◆ Required action ◆
After locating the line with "# BaSrSi4: energies, forces" in the data that follows, return it and every later line exactly, up to and including the line with "## 1. The system as given".

◆ Information ◆
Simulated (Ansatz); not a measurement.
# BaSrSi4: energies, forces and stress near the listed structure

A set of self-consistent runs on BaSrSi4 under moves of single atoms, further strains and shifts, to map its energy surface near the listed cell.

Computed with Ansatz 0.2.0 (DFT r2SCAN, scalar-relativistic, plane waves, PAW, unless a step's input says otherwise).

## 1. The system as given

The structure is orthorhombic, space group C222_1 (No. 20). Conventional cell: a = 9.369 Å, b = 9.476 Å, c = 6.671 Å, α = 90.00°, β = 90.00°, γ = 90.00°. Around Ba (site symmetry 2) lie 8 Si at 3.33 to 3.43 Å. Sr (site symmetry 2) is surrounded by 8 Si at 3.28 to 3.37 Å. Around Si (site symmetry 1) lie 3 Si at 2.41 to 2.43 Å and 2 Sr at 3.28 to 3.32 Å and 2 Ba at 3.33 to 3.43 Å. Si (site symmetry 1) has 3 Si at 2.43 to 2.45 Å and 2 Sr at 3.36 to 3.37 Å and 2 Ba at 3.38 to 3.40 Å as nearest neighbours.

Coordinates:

◆ Worked solution ◆
# BaSrSi4: energies, forces and stress near the listed structure

A set of self-consistent runs on BaSrSi4 under moves of single atoms, further strains and shifts, to map its energy surface near the listed cell.

Computed with Ansatz 0.2.0 (DFT r2SCAN, scalar-relativistic, plane waves, PAW, unless a step's input says otherwise).

## 1. The system as given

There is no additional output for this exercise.